Work item:
Copy out, exactly, the first line of the entries below and every line after it through the one containing "Read off the course of the pressure.".

Provided data:
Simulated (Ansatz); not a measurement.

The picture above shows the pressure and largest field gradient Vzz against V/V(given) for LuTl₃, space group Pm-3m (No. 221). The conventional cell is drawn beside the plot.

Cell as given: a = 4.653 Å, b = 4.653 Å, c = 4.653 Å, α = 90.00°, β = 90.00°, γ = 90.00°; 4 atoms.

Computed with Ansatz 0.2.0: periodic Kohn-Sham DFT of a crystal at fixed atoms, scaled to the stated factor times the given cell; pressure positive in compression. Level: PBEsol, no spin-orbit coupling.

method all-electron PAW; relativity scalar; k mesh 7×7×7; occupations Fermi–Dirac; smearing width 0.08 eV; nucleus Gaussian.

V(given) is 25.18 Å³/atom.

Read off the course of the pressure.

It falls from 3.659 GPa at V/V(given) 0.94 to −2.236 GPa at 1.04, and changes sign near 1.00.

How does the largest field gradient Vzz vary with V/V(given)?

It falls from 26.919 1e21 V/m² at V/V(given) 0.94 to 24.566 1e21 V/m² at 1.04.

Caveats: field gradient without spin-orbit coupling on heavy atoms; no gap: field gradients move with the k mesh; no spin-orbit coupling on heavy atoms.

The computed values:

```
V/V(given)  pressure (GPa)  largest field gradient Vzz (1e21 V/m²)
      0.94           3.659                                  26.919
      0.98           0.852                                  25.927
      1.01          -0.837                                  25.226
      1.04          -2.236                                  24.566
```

Exercise response:
Simulated (Ansatz); not a measurement.

The picture above shows the pressure and largest field gradient Vzz against V/V(given) for LuTl₃, space group Pm-3m (No. 221). The conventional cell is drawn beside the plot.

Cell as given: a = 4.653 Å, b = 4.653 Å, c = 4.653 Å, α = 90.00°, β = 90.00°, γ = 90.00°; 4 atoms.

Computed with Ansatz 0.2.0: periodic Kohn-Sham DFT of a crystal at fixed atoms, scaled to the stated factor times the given cell; pressure positive in compression. Level: PBEsol, no spin-orbit coupling.

method all-electron PAW; relativity scalar; k mesh 7×7×7; occupations Fermi–Dirac; smearing width 0.08 eV; nucleus Gaussian.

V(given) is 25.18 Å³/atom.

Read off the course of the pressure.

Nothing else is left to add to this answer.